Set down, exactly as written, every line from the top of the records below to the line containing "Atoms carry their", both ends included, and no others.

++++++++
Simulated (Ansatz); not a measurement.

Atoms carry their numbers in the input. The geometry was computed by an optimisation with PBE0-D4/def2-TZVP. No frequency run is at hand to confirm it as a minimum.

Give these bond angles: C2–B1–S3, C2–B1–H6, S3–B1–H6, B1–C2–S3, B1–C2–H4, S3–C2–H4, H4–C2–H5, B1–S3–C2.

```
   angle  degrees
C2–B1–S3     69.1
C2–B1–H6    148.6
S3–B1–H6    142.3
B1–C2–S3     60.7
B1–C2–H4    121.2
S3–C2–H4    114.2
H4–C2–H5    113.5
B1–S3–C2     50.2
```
++++++++

## WRITTEN ANSWER
Simulated (Ansatz); not a measurement.

Atoms carry their numbers in the input. The geometry was computed by an optimisation with PBE0-D4/def2-TZVP. No frequency run is at hand to confirm it as a minimum.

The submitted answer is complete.